**Required action**
Every line of the data must be retyped exactly as it stands.

----------------
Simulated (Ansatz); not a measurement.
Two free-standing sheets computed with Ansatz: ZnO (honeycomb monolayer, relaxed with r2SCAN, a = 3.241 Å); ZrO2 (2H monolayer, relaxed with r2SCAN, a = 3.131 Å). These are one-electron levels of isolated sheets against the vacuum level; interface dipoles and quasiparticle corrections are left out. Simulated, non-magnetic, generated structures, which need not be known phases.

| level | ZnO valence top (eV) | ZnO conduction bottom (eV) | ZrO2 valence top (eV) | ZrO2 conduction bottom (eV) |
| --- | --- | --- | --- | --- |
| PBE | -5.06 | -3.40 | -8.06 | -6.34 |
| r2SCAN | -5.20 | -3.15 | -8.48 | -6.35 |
----------------

**Your response**
Simulated (Ansatz); not a measurement.
Two free-standing sheets computed with Ansatz: ZnO (honeycomb monolayer, relaxed with r2SCAN, a = 3.241 Å); ZrO2 (2H monolayer, relaxed with r2SCAN, a = 3.131 Å). These are one-electron levels of isolated sheets against the vacuum level; interface dipoles and quasiparticle corrections are left out. Simulated, non-magnetic, generated structures, which need not be known phases.

| level | ZnO valence top (eV) | ZnO conduction bottom (eV) | ZrO2 valence top (eV) | ZrO2 conduction bottom (eV) |
| --- | --- | --- | --- | --- |
| PBE | -5.06 | -3.40 | -8.06 | -6.34 |
| r2SCAN | -5.20 | -3.15 | -8.48 | -6.35 |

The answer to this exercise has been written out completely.